**ACTIVITY**.
Output each line of the listing that follows, with every character kept as it is.

**GIVEN RECORDS**.
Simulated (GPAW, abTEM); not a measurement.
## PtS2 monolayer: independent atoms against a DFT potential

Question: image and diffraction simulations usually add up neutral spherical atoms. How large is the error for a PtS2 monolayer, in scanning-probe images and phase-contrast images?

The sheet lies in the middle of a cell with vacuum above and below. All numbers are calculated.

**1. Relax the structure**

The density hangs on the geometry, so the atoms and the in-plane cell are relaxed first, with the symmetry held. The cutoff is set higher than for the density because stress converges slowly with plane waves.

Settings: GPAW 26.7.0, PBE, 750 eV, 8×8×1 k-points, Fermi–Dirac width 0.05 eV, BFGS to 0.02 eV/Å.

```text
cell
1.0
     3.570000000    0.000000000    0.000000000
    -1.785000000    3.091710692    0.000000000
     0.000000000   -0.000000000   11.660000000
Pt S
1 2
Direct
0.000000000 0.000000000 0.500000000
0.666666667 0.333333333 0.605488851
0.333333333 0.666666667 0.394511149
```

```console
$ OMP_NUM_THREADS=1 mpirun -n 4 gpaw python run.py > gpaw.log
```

**WRITTEN REPLY**.
Simulated (GPAW, abTEM); not a measurement.
## PtS2 monolayer: independent atoms against a DFT potential

Question: image and diffraction simulations usually add up neutral spherical atoms. How large is the error for a PtS2 monolayer, in scanning-probe images and phase-contrast images?

The sheet lies in the middle of a cell with vacuum above and below. All numbers are calculated.

**1. Relax the structure**

The density hangs on the geometry, so the atoms and the in-plane cell are relaxed first, with the symmetry held. The cutoff is set higher than for the density because stress converges slowly with plane waves.

Settings: GPAW 26.7.0, PBE, 750 eV, 8×8×1 k-points, Fermi–Dirac width 0.05 eV, BFGS to 0.02 eV/Å.

```text
cell
1.0
     3.570000000    0.000000000    0.000000000
    -1.785000000    3.091710692    0.000000000
     0.000000000   -0.000000000   11.660000000
Pt S
1 2
Direct
0.000000000 0.000000000 0.500000000
0.666666667 0.333333333 0.605488851
0.333333333 0.666666667 0.394511149
```

```console
$ OMP_NUM_THREADS=1 mpirun -n 4 gpaw python run.py > gpaw.log
```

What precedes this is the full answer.